* Assigned task
Can you give all the records again without altering a single character?

* Extracted material
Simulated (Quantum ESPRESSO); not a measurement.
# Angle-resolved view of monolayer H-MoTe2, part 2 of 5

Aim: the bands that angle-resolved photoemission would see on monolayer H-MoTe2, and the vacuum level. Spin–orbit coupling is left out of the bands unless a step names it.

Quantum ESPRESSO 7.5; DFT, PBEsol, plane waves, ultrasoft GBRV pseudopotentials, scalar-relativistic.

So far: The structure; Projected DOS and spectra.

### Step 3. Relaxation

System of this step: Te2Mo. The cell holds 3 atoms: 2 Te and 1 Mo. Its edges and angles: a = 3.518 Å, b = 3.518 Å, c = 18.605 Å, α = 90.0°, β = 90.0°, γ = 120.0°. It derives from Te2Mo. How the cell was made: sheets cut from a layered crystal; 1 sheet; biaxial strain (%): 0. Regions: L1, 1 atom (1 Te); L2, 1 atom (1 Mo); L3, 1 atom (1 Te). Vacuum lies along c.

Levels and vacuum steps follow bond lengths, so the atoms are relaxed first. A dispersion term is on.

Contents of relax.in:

* Response box
Simulated (Quantum ESPRESSO); not a measurement.
# Angle-resolved view of monolayer H-MoTe2, part 2 of 5

Aim: the bands that angle-resolved photoemission would see on monolayer H-MoTe2, and the vacuum level. Spin–orbit coupling is left out of the bands unless a step names it.

Quantum ESPRESSO 7.5; DFT, PBEsol, plane waves, ultrasoft GBRV pseudopotentials, scalar-relativistic.

So far: The structure; Projected DOS and spectra.

### Step 3. Relaxation

System of this step: Te2Mo. The cell holds 3 atoms: 2 Te and 1 Mo. Its edges and angles: a = 3.518 Å, b = 3.518 Å, c = 18.605 Å, α = 90.0°, β = 90.0°, γ = 120.0°. It derives from Te2Mo. How the cell was made: sheets cut from a layered crystal; 1 sheet; biaxial strain (%): 0. Regions: L1, 1 atom (1 Te); L2, 1 atom (1 Mo); L3, 1 atom (1 Te). Vacuum lies along c.

Levels and vacuum steps follow bond lengths, so the atoms are relaxed first. A dispersion term is on.

Contents of relax.in:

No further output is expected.